• Exercise
Starting with the first line of the data that follows, transcribe every line verbatim until the line containing "# ¹³C powder pattern of K₂C₂O₄·H₂O at rest" has been transcribed.

Information provided section start

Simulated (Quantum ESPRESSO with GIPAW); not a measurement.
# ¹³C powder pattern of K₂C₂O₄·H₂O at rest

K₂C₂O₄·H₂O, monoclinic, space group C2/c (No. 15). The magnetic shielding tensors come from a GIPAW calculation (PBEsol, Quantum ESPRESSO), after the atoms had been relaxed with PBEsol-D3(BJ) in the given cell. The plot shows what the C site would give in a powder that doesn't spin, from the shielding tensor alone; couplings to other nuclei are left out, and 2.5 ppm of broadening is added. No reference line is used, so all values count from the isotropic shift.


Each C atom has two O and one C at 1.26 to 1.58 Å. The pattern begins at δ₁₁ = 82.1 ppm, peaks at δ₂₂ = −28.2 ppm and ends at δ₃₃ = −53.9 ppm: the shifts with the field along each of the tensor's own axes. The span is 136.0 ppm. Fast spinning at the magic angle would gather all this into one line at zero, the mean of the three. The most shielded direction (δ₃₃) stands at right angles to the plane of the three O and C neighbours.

Information provided section end

• Exercise response
Simulated (Quantum ESPRESSO with GIPAW); not a measurement.
# ¹³C powder pattern of K₂C₂O₄·H₂O at rest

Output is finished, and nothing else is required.